##########

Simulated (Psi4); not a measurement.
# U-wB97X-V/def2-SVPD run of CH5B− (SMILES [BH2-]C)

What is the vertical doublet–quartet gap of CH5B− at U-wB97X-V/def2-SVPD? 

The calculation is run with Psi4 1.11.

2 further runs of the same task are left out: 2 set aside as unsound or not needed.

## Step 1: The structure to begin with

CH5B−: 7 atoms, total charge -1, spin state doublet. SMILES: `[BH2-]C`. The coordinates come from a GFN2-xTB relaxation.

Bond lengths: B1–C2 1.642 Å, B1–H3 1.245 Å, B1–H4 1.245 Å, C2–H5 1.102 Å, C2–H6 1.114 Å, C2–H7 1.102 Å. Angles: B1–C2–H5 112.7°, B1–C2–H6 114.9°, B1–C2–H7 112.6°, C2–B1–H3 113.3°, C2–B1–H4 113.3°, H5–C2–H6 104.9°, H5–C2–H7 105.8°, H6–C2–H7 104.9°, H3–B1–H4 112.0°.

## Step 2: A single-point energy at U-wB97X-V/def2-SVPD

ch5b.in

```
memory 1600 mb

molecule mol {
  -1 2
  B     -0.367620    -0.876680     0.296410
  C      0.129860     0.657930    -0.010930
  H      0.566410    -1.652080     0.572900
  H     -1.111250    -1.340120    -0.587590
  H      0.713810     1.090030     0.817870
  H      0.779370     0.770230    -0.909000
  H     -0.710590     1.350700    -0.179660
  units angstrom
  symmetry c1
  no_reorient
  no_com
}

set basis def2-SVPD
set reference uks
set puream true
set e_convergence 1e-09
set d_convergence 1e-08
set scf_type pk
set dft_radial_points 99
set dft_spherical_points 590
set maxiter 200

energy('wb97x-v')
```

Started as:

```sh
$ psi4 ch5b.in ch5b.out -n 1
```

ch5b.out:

##########

*WORK ORDER*: From the records above, copy out the line with "The calculation is run with Psi4 1.11.", the line with "CH5B−: 7 atoms, total", and every line between them, word for word.

*SOLUTION*:
The calculation is run with Psi4 1.11.

2 further runs of the same task are left out: 2 set aside as unsound or not needed.

## Step 1: The structure to begin with

CH5B−: 7 atoms, total charge -1, spin state doublet. SMILES: `[BH2-]C`. The coordinates come from a GFN2-xTB relaxation.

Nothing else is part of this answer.